■ WORK ORDER ■
Repeat the first line of the listing and each line after it, exactly, through the line containing "# Ir2As2S2, PBE: a".

=== Section Start ===
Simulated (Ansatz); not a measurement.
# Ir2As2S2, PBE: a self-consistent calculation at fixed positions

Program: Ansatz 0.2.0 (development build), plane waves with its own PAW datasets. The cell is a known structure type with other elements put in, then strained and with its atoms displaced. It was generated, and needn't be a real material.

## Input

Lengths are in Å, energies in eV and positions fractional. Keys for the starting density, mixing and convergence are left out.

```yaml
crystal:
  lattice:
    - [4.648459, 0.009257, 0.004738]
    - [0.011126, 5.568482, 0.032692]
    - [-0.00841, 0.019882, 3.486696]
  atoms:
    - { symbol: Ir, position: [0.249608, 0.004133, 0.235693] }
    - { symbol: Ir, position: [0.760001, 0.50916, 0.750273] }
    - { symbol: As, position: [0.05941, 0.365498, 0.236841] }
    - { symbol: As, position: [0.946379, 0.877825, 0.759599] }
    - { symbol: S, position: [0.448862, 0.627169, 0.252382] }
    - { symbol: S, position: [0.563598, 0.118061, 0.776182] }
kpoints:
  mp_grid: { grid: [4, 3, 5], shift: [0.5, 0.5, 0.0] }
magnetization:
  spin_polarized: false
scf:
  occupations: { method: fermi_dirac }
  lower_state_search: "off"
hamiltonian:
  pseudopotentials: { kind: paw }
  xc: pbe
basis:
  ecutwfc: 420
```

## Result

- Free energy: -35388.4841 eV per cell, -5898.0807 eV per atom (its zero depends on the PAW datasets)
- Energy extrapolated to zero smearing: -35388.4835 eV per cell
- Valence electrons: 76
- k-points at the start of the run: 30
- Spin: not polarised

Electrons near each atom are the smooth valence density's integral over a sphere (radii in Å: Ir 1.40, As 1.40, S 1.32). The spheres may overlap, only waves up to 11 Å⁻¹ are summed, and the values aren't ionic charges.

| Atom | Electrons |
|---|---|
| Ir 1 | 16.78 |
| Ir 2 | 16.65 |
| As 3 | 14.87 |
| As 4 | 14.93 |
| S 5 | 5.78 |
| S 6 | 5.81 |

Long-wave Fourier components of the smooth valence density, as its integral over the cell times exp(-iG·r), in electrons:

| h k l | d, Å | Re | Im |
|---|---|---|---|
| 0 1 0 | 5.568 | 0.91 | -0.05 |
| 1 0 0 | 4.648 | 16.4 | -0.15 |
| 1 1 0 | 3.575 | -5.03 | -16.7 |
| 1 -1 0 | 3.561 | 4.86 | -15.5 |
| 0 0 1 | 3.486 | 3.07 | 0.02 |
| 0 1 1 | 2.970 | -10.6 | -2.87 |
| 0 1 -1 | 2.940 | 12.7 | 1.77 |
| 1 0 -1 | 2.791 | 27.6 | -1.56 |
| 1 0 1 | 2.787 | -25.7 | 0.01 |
=== Section End ===

■ ANSWER BOX ■
Simulated (Ansatz); not a measurement.
# Ir2As2S2, PBE: a self-consistent calculation at fixed positions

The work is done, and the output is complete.